## Action item
Transcribe the records below exactly as written, from the opening line through the line that contains "Gas-phase reaction: 3".

## Input data
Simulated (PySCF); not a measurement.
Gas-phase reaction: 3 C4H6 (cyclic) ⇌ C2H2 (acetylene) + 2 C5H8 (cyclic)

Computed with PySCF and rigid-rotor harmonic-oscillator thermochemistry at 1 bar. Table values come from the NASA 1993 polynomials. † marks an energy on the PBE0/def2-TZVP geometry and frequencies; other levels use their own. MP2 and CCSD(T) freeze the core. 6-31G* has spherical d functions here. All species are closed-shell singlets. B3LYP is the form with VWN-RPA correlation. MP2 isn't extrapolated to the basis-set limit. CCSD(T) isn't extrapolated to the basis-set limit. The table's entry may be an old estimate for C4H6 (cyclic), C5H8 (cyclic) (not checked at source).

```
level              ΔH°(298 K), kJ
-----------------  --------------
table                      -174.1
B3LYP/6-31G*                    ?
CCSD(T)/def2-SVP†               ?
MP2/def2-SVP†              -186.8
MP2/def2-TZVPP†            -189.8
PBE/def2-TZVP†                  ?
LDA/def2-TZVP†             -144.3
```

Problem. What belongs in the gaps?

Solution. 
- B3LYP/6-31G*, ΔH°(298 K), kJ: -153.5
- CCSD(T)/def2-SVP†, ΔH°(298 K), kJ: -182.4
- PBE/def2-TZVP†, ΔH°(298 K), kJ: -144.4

## Exercise response
Simulated (PySCF); not a measurement.
Gas-phase reaction: 3 C4H6 (cyclic) ⇌ C2H2 (acetylene) + 2 C5H8 (cyclic)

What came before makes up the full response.